▸ Record extracts:
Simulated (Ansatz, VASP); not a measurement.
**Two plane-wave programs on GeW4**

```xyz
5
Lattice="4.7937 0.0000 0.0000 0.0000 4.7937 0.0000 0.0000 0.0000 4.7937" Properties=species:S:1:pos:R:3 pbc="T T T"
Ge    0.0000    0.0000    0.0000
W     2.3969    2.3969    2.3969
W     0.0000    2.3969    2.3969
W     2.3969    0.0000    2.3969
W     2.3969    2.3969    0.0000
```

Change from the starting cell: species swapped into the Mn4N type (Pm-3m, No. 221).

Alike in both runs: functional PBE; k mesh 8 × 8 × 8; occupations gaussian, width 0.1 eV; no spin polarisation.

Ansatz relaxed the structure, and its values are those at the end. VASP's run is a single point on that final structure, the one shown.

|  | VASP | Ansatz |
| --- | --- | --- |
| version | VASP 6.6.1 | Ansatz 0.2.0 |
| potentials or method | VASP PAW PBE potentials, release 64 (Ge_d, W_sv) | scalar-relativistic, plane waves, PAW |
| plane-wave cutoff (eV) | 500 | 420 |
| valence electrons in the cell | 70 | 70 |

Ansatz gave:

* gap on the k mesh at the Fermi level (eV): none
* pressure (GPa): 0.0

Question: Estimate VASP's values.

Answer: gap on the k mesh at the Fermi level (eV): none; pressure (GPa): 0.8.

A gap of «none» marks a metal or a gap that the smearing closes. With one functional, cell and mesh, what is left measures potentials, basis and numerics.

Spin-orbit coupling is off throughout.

▸ Work order: Scan the records above for the lines holding "Ansatz 0.2.0 |" and "Answer: gap on". Transcribe those two and every line between them word for word, and no others.

▸ Written response:
| version | VASP 6.6.1 | Ansatz 0.2.0 |
| potentials or method | VASP PAW PBE potentials, release 64 (Ge_d, W_sv) | scalar-relativistic, plane waves, PAW |
| plane-wave cutoff (eV) | 500 | 420 |
| valence electrons in the cell | 70 | 70 |

Ansatz gave:

* gap on the k mesh at the Fermi level (eV): none
* pressure (GPa): 0.0

Question: Estimate VASP's values.

Answer: gap on the k mesh at the Fermi level (eV): none; pressure (GPa): 0.8.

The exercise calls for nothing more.